Exercise:
Where the listing below reaches the line containing "- Valence electrons: 29", start writing out lines exactly, and stop once the line containing "- k-points at the start of the run: 63" has been written.

::: Record extracts

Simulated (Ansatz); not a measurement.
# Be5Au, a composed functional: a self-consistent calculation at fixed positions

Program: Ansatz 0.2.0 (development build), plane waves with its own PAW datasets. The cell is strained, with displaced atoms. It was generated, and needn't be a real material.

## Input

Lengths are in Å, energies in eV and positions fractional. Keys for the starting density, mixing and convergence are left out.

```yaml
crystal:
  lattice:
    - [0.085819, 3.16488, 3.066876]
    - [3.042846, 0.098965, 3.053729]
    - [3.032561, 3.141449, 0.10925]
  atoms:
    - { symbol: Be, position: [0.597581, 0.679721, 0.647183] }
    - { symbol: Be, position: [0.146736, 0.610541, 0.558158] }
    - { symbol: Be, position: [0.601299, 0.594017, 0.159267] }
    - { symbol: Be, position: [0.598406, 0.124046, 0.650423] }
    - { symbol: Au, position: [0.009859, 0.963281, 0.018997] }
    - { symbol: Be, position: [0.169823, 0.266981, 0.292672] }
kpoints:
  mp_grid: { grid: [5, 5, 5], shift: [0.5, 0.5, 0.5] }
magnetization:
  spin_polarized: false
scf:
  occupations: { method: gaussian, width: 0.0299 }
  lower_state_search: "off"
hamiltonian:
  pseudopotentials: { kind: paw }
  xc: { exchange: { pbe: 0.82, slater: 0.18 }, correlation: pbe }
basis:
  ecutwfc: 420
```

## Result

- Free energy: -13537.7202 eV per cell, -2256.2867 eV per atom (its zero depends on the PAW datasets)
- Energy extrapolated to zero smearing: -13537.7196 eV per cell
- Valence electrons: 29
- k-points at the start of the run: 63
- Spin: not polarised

::::::

Exercise answer:
- Valence electrons: 29
- k-points at the start of the run: 63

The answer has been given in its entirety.